_PROVIDED RECORDS_.
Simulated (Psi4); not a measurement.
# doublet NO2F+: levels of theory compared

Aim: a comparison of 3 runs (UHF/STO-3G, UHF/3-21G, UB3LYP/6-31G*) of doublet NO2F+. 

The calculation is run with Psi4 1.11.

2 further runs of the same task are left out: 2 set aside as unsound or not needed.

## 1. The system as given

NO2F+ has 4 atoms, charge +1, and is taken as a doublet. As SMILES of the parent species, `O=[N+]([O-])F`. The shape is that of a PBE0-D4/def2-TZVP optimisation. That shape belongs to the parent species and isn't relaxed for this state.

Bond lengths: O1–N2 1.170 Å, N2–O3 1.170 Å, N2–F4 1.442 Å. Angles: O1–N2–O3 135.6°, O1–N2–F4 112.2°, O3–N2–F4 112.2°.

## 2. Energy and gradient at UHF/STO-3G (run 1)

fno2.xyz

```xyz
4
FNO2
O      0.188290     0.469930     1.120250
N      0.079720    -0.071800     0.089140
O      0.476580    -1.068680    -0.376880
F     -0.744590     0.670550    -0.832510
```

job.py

_ASSIGNED TASK_.
Each line shown above needs to be transcribed exactly.

_EXERCISE OUTPUT_.
Simulated (Psi4); not a measurement.
# doublet NO2F+: levels of theory compared

Aim: a comparison of 3 runs (UHF/STO-3G, UHF/3-21G, UB3LYP/6-31G*) of doublet NO2F+. 

The calculation is run with Psi4 1.11.

2 further runs of the same task are left out: 2 set aside as unsound or not needed.

## 1. The system as given

NO2F+ has 4 atoms, charge +1, and is taken as a doublet. As SMILES of the parent species, `O=[N+]([O-])F`. The shape is that of a PBE0-D4/def2-TZVP optimisation. That shape belongs to the parent species and isn't relaxed for this state.

Bond lengths: O1–N2 1.170 Å, N2–O3 1.170 Å, N2–F4 1.442 Å. Angles: O1–N2–O3 135.6°, O1–N2–F4 112.2°, O3–N2–F4 112.2°.

## 2. Energy and gradient at UHF/STO-3G (run 1)

fno2.xyz

```xyz
4
FNO2
O      0.188290     0.469930     1.120250
N      0.079720    -0.071800     0.089140
O      0.476580    -1.068680    -0.376880
F     -0.744590     0.670550    -0.832510
```

job.py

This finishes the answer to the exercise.